Work item: Transcribe the entries below exactly as they appear.

-- Records supplied follows --
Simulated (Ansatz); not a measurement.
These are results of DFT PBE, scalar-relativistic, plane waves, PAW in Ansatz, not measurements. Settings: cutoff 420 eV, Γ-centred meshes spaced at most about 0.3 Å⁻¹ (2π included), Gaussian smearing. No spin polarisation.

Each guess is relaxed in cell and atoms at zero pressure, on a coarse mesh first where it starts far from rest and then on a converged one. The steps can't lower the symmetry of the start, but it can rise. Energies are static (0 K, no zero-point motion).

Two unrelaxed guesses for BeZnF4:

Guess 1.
-- Records supplied concluded --

Task result:
Simulated (Ansatz); not a measurement.
These are results of DFT PBE, scalar-relativistic, plane waves, PAW in Ansatz, not measurements. Settings: cutoff 420 eV, Γ-centred meshes spaced at most about 0.3 Å⁻¹ (2π included), Gaussian smearing. No spin polarisation.

Each guess is relaxed in cell and atoms at zero pressure, on a coarse mesh first where it starts far from rest and then on a converged one. The steps can't lower the symmetry of the start, but it can rise. Energies are static (0 K, no zero-point motion).

Two unrelaxed guesses for BeZnF4:

Guess 1.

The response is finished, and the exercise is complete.